■ **REQUIRED ACTION**
Extract each line of the data below exactly as written.

■ **DATASET CONTENT**
──────────────────────────────

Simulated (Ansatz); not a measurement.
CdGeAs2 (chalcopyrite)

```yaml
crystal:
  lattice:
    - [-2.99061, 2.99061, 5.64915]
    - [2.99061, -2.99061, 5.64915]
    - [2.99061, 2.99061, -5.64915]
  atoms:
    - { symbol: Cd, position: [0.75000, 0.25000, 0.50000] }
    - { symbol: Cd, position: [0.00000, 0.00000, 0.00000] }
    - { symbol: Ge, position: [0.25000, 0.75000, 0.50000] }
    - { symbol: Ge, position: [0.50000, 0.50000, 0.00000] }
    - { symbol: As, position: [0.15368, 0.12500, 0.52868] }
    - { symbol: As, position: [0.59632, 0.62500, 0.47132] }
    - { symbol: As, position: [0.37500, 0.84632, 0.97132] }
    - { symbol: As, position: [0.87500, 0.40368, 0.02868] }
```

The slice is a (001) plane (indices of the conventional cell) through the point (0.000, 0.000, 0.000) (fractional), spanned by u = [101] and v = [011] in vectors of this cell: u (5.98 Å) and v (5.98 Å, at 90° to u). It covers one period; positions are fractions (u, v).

──────────────────────────────

■ **WRITTEN RESPONSE**
Simulated (Ansatz); not a measurement.
CdGeAs2 (chalcopyrite)

```yaml
crystal:
  lattice:
    - [-2.99061, 2.99061, 5.64915]
    - [2.99061, -2.99061, 5.64915]
    - [2.99061, 2.99061, -5.64915]
  atoms:
    - { symbol: Cd, position: [0.75000, 0.25000, 0.50000] }
    - { symbol: Cd, position: [0.00000, 0.00000, 0.00000] }
    - { symbol: Ge, position: [0.25000, 0.75000, 0.50000] }
    - { symbol: Ge, position: [0.50000, 0.50000, 0.00000] }
    - { symbol: As, position: [0.15368, 0.12500, 0.52868] }
    - { symbol: As, position: [0.59632, 0.62500, 0.47132] }
    - { symbol: As, position: [0.37500, 0.84632, 0.97132] }
    - { symbol: As, position: [0.87500, 0.40368, 0.02868] }
```

The slice is a (001) plane (indices of the conventional cell) through the point (0.000, 0.000, 0.000) (fractional), spanned by u = [101] and v = [011] in vectors of this cell: u (5.98 Å) and v (5.98 Å, at 90° to u). It covers one period; positions are fractions (u, v).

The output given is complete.